━━━━━━━━━━━━━━━━

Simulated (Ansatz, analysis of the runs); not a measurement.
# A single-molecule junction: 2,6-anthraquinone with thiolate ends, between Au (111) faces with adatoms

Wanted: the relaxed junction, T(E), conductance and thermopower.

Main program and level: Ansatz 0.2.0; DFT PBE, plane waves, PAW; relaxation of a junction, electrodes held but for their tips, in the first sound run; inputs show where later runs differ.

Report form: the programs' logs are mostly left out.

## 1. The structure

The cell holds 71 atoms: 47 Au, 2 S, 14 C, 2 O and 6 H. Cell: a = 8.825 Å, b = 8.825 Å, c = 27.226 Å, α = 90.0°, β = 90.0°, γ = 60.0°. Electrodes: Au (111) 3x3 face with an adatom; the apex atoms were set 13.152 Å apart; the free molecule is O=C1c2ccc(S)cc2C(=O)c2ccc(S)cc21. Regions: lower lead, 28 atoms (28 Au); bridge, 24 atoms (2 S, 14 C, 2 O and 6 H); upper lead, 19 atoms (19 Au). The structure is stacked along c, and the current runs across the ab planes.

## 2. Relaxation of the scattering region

━━━━━━━━━━━━━━━━

Up to and including the line with "Wanted: the relaxed", print every line of the material above, starting from its first line, exactly.

• **Task answer**
Simulated (Ansatz, analysis of the runs); not a measurement.
# A single-molecule junction: 2,6-anthraquinone with thiolate ends, between Au (111) faces with adatoms

Wanted: the relaxed junction, T(E), conductance and thermopower.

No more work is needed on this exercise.